Write out the data below exactly, from its first line to the line containing "Base system: FePt", that line included.

═════ MATERIAL SUPPLIED ═════

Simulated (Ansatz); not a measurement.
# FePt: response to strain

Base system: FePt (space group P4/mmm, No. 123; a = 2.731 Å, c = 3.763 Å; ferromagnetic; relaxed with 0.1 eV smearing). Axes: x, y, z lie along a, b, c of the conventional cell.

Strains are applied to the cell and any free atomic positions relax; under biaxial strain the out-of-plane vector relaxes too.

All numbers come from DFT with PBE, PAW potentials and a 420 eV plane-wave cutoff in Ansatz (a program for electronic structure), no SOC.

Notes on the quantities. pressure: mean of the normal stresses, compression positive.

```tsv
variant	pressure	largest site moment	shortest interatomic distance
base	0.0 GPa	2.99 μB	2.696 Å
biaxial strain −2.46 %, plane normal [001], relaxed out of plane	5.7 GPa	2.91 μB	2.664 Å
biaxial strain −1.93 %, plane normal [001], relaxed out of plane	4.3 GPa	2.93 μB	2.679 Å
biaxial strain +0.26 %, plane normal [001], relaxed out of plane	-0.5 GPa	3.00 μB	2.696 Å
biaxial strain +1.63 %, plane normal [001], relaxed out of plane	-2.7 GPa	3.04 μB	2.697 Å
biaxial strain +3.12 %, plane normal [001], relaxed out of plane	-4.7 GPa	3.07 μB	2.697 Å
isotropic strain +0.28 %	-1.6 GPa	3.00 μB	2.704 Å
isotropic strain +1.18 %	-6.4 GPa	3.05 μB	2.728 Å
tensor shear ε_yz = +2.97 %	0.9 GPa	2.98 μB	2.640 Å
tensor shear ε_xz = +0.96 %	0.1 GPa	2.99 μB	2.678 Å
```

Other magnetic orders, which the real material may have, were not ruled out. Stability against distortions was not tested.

═════

> [ANSWER SPACE]:
Simulated (Ansatz); not a measurement.
# FePt: response to strain

Base system: FePt (space group P4/mmm, No. 123; a = 2.731 Å, c = 3.763 Å; ferromagnetic; relaxed with 0.1 eV smearing). Axes: x, y, z lie along a, b, c of the conventional cell.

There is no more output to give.